==== Supplied entries ====

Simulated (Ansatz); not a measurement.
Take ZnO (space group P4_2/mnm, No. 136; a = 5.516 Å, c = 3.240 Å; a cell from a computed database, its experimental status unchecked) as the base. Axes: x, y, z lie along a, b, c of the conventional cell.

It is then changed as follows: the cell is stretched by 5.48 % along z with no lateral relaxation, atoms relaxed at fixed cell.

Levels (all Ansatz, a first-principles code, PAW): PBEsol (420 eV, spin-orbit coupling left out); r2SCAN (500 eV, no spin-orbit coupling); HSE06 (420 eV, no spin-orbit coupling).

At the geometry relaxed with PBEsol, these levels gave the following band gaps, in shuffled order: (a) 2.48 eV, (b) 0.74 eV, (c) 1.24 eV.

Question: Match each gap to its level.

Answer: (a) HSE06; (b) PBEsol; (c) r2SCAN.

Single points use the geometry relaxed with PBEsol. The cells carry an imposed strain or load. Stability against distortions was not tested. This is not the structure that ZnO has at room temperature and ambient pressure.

====

**Work task**. The records need to be reproduced in their entirety, word for word.

**Task solution**.
Simulated (Ansatz); not a measurement.
Take ZnO (space group P4_2/mnm, No. 136; a = 5.516 Å, c = 3.240 Å; a cell from a computed database, its experimental status unchecked) as the base. Axes: x, y, z lie along a, b, c of the conventional cell.

It is then changed as follows: the cell is stretched by 5.48 % along z with no lateral relaxation, atoms relaxed at fixed cell.

Levels (all Ansatz, a first-principles code, PAW): PBEsol (420 eV, spin-orbit coupling left out); r2SCAN (500 eV, no spin-orbit coupling); HSE06 (420 eV, no spin-orbit coupling).

At the geometry relaxed with PBEsol, these levels gave the following band gaps, in shuffled order: (a) 2.48 eV, (b) 0.74 eV, (c) 1.24 eV.

Question: Match each gap to its level.

Answer: (a) HSE06; (b) PBEsol; (c) r2SCAN.

Single points use the geometry relaxed with PBEsol. The cells carry an imposed strain or load. Stability against distortions was not tested. This is not the structure that ZnO has at room temperature and ambient pressure.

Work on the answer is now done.